Restate word for word the lines in the listing below, starting at the line containing "Method: DFT PBE, scalar-relativistic, plane" and ending at the line containing "It goes back", both included; leave out the rest.

______

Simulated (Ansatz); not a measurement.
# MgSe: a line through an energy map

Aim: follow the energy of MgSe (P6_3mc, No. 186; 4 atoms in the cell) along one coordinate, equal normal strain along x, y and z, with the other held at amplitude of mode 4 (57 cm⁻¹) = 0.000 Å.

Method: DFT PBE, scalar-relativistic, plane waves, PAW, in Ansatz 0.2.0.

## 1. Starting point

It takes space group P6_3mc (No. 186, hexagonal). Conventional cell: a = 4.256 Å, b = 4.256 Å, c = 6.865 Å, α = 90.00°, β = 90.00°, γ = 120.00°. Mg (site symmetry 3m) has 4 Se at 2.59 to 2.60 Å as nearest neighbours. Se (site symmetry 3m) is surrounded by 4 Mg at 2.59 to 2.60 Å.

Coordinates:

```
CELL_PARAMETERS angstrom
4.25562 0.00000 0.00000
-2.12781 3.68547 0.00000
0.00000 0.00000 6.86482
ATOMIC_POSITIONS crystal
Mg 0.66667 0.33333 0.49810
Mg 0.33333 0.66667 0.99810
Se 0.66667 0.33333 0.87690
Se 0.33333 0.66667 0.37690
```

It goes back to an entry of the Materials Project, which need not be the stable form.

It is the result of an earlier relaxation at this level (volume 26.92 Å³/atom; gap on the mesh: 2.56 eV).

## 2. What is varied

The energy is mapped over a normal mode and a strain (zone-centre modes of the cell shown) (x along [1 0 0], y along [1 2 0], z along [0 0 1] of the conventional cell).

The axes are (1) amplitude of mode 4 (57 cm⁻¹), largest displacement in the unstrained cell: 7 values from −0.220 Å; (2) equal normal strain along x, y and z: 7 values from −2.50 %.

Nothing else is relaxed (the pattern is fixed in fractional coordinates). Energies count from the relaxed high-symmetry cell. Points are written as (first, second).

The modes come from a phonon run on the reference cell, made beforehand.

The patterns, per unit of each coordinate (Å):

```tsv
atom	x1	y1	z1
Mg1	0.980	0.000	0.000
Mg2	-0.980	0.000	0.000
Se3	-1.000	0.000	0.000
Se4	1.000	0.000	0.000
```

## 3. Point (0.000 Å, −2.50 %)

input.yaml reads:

______

Task answer:
Method: DFT PBE, scalar-relativistic, plane waves, PAW, in Ansatz 0.2.0.

## 1. Starting point

It takes space group P6_3mc (No. 186, hexagonal). Conventional cell: a = 4.256 Å, b = 4.256 Å, c = 6.865 Å, α = 90.00°, β = 90.00°, γ = 120.00°. Mg (site symmetry 3m) has 4 Se at 2.59 to 2.60 Å as nearest neighbours. Se (site symmetry 3m) is surrounded by 4 Mg at 2.59 to 2.60 Å.

Coordinates:

```
CELL_PARAMETERS angstrom
4.25562 0.00000 0.00000
-2.12781 3.68547 0.00000
0.00000 0.00000 6.86482
ATOMIC_POSITIONS crystal
Mg 0.66667 0.33333 0.49810
Mg 0.33333 0.66667 0.99810
Se 0.66667 0.33333 0.87690
Se 0.33333 0.66667 0.37690
```

It goes back to an entry of the Materials Project, which need not be the stable form.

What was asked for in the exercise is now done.